**EXCERPTED DATA**
# # # #

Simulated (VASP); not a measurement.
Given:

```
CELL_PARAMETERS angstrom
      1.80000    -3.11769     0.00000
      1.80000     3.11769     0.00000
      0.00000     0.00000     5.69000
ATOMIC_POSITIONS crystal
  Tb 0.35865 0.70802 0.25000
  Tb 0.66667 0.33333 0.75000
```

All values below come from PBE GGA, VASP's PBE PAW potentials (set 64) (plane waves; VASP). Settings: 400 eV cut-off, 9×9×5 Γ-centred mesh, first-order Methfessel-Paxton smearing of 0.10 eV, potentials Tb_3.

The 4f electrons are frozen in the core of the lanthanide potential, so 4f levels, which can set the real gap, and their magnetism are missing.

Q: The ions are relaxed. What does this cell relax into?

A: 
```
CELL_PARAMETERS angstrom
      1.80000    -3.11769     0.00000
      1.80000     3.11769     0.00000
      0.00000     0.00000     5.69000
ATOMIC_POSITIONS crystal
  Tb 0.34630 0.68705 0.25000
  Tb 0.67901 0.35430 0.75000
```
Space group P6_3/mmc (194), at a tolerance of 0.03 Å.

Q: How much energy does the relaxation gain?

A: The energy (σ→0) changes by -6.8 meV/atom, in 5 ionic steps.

# # # #

**ACTIVITY**
The full set of entries must be transcribed exactly.

**RESPONSE**
Simulated (VASP); not a measurement.
Given:

```
CELL_PARAMETERS angstrom
      1.80000    -3.11769     0.00000
      1.80000     3.11769     0.00000
      0.00000     0.00000     5.69000
ATOMIC_POSITIONS crystal
  Tb 0.35865 0.70802 0.25000
  Tb 0.66667 0.33333 0.75000
```

All values below come from PBE GGA, VASP's PBE PAW potentials (set 64) (plane waves; VASP). Settings: 400 eV cut-off, 9×9×5 Γ-centred mesh, first-order Methfessel-Paxton smearing of 0.10 eV, potentials Tb_3.

The 4f electrons are frozen in the core of the lanthanide potential, so 4f levels, which can set the real gap, and their magnetism are missing.

Q: The ions are relaxed. What does this cell relax into?

A: 
```
CELL_PARAMETERS angstrom
      1.80000    -3.11769     0.00000
      1.80000     3.11769     0.00000
      0.00000     0.00000     5.69000
ATOMIC_POSITIONS crystal
  Tb 0.34630 0.68705 0.25000
  Tb 0.67901 0.35430 0.75000
```
Space group P6_3/mmc (194), at a tolerance of 0.03 Å.

Q: How much energy does the relaxation gain?

A: The energy (σ→0) changes by -6.8 meV/atom, in 5 ionic steps.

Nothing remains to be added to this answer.